(ACTION ITEM)
Return only the lines of the listing below that run from the line with "Structure from Materials" through the line with "These are results", both ends included, exactly as written.

((
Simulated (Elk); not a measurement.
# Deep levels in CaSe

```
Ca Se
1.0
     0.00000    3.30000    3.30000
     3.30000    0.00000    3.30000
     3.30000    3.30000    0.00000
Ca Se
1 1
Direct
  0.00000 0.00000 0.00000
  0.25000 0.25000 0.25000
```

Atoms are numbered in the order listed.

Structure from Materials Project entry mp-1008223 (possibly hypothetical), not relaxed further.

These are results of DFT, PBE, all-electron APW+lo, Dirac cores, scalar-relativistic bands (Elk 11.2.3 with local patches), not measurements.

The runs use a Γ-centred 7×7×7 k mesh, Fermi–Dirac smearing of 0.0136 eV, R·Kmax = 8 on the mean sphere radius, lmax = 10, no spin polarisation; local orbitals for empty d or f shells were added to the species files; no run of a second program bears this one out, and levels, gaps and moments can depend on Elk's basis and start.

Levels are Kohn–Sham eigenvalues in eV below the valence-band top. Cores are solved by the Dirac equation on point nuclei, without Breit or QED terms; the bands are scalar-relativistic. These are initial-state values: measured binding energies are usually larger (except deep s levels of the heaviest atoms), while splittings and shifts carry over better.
))

(EXPECTED ANSWER)
Structure from Materials Project entry mp-1008223 (possibly hypothetical), not relaxed further.

These are results of DFT, PBE, all-electron APW+lo, Dirac cores, scalar-relativistic bands (Elk 11.2.3 with local patches), not measurements.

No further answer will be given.